=== REQUIREMENT ===
The lines below starting at the line containing "Geometry: start. Properties" and ending at the line containing "The species is CH₈AlAsO." are to be repeated exactly, with both ends kept and nothing else added.

=== GIVEN ENTRIES ===
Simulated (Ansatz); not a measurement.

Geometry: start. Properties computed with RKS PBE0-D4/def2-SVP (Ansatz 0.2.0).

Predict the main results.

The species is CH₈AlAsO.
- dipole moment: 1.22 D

=== ANSWER AREA ===
Geometry: start. Properties computed with RKS PBE0-D4/def2-SVP (Ansatz 0.2.0).

Predict the main results.

The species is CH₈AlAsO.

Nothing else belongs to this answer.